WORK INSTRUCTION — Return exactly the lines of the records below, starting at the line that contains "# MnSe (Fm-3m): energies of magnetic orders" and ending at the line that contains "## (1) The system as given", with both of those lines kept.

BEGIN

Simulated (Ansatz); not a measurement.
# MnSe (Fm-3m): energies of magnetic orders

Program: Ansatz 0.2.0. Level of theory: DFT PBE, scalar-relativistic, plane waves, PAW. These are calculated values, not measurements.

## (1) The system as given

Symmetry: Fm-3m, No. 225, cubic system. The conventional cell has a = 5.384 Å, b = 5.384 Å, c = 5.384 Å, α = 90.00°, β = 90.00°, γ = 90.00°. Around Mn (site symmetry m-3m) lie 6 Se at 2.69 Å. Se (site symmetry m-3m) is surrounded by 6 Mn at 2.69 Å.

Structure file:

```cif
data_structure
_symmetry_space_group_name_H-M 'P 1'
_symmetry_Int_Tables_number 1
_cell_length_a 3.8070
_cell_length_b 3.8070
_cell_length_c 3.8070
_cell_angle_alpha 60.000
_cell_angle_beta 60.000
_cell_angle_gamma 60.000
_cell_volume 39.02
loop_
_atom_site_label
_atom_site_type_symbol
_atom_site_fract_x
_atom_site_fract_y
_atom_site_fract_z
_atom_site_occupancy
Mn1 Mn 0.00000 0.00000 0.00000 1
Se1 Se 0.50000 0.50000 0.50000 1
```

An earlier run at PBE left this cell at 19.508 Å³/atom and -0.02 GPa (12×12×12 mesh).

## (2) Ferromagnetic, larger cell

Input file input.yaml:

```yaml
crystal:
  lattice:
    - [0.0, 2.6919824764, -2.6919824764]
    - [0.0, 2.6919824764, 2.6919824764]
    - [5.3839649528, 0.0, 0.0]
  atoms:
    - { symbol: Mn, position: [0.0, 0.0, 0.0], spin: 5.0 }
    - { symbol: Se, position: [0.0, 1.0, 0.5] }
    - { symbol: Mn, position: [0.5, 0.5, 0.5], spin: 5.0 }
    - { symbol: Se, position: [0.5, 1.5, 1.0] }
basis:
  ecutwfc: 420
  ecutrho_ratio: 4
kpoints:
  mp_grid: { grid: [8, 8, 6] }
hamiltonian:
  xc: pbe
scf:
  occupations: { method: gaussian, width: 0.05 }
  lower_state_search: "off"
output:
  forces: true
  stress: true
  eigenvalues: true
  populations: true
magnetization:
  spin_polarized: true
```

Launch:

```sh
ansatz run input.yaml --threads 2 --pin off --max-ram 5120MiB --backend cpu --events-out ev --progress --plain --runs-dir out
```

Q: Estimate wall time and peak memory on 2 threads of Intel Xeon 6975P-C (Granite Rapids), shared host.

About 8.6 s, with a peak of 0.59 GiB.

END

RESULT —
# MnSe (Fm-3m): energies of magnetic orders

Program: Ansatz 0.2.0. Level of theory: DFT PBE, scalar-relativistic, plane waves, PAW. These are calculated values, not measurements.

## (1) The system as given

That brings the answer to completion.